§ Work request:
In the listing below, locate the line containing "Level of theory: DFT" and the line containing "Answer. The energy". Output both of them and every line between, exactly as written, and nothing more.

################
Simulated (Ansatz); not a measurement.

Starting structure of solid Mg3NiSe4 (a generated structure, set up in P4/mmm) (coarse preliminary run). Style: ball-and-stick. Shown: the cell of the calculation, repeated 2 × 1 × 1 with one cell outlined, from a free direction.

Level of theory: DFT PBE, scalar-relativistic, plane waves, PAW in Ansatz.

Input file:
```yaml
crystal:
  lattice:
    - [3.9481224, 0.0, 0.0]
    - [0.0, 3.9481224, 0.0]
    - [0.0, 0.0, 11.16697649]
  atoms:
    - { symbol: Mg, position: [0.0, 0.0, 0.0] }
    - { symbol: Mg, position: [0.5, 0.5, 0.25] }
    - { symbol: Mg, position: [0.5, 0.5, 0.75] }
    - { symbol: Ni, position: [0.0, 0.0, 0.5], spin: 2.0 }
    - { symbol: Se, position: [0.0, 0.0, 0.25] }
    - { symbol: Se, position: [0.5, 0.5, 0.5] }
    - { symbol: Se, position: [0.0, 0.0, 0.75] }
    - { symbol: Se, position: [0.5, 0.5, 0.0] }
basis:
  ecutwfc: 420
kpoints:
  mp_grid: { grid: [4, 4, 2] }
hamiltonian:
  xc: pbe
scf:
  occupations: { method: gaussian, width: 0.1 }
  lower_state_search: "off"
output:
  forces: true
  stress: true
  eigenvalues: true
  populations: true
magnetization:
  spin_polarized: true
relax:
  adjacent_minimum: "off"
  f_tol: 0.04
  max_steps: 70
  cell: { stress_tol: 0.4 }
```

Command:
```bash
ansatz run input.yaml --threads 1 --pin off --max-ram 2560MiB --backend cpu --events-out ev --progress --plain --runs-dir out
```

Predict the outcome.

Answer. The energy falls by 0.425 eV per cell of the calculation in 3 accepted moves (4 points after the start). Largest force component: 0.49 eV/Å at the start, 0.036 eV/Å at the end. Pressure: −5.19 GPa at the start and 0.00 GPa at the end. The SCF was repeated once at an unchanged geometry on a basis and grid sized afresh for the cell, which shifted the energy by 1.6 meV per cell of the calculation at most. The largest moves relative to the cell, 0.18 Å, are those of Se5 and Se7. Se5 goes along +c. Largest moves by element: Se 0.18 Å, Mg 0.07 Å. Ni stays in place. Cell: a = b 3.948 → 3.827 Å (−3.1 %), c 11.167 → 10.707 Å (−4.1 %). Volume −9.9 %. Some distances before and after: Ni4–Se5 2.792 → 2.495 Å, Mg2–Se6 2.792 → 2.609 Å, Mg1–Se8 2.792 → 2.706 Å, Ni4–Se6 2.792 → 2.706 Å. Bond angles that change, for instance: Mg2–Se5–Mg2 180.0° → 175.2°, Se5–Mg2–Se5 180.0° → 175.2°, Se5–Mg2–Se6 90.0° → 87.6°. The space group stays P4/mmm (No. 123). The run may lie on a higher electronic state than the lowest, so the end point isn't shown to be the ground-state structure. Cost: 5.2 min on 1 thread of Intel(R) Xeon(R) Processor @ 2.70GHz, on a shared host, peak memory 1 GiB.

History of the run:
################

§ Exercise answer:
Level of theory: DFT PBE, scalar-relativistic, plane waves, PAW in Ansatz.

Input file:
```yaml
crystal:
  lattice:
    - [3.9481224, 0.0, 0.0]
    - [0.0, 3.9481224, 0.0]
    - [0.0, 0.0, 11.16697649]
  atoms:
    - { symbol: Mg, position: [0.0, 0.0, 0.0] }
    - { symbol: Mg, position: [0.5, 0.5, 0.25] }
    - { symbol: Mg, position: [0.5, 0.5, 0.75] }
    - { symbol: Ni, position: [0.0, 0.0, 0.5], spin: 2.0 }
    - { symbol: Se, position: [0.0, 0.0, 0.25] }
    - { symbol: Se, position: [0.5, 0.5, 0.5] }
    - { symbol: Se, position: [0.0, 0.0, 0.75] }
    - { symbol: Se, position: [0.5, 0.5, 0.0] }
basis:
  ecutwfc: 420
kpoints:
  mp_grid: { grid: [4, 4, 2] }
hamiltonian:
  xc: pbe
scf:
  occupations: { method: gaussian, width: 0.1 }
  lower_state_search: "off"
output:
  forces: true
  stress: true
  eigenvalues: true
  populations: true
magnetization:
  spin_polarized: true
relax:
  adjacent_minimum: "off"
  f_tol: 0.04
  max_steps: 70
  cell: { stress_tol: 0.4 }
```

Command:
```bash
ansatz run input.yaml --threads 1 --pin off --max-ram 2560MiB --backend cpu --events-out ev --progress --plain --runs-dir out
```

Predict the outcome.

Answer. The energy falls by 0.425 eV per cell of the calculation in 3 accepted moves (4 points after the start). Largest force component: 0.49 eV/Å at the start, 0.036 eV/Å at the end. Pressure: −5.19 GPa at the start and 0.00 GPa at the end. The SCF was repeated once at an unchanged geometry on a basis and grid sized afresh for the cell, which shifted the energy by 1.6 meV per cell of the calculation at most. The largest moves relative to the cell, 0.18 Å, are those of Se5 and Se7. Se5 goes along +c. Largest moves by element: Se 0.18 Å, Mg 0.07 Å. Ni stays in place. Cell: a = b 3.948 → 3.827 Å (−3.1 %), c 11.167 → 10.707 Å (−4.1 %). Volume −9.9 %. Some distances before and after: Ni4–Se5 2.792 → 2.495 Å, Mg2–Se6 2.792 → 2.609 Å, Mg1–Se8 2.792 → 2.706 Å, Ni4–Se6 2.792 → 2.706 Å. Bond angles that change, for instance: Mg2–Se5–Mg2 180.0° → 175.2°, Se5–Mg2–Se5 180.0° → 175.2°, Se5–Mg2–Se6 90.0° → 87.6°. The space group stays P4/mmm (No. 123). The run may lie on a higher electronic state than the lowest, so the end point isn't shown to be the ground-state structure. Cost: 5.2 min on 1 thread of Intel(R) Xeon(R) Processor @ 2.70GHz, on a shared host, peak memory 1 GiB.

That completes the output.